### Data under study
============================================================
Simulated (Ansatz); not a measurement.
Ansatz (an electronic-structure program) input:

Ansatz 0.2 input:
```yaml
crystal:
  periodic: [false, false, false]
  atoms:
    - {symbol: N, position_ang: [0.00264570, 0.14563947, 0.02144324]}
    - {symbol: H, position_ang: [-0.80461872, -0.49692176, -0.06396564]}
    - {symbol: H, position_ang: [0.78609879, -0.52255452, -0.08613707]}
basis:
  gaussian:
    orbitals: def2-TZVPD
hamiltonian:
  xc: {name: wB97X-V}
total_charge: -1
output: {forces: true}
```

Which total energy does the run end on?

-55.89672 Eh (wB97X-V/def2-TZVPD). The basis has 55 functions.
============================================================

### Required action
After reading the data above, print it all again exactly.

### Your solution
Simulated (Ansatz); not a measurement.
Ansatz (an electronic-structure program) input:

Ansatz 0.2 input:
```yaml
crystal:
  periodic: [false, false, false]
  atoms:
    - {symbol: N, position_ang: [0.00264570, 0.14563947, 0.02144324]}
    - {symbol: H, position_ang: [-0.80461872, -0.49692176, -0.06396564]}
    - {symbol: H, position_ang: [0.78609879, -0.52255452, -0.08613707]}
basis:
  gaussian:
    orbitals: def2-TZVPD
hamiltonian:
  xc: {name: wB97X-V}
total_charge: -1
output: {forces: true}
```

Which total energy does the run end on?

-55.89672 Eh (wB97X-V/def2-TZVPD). The basis has 55 functions.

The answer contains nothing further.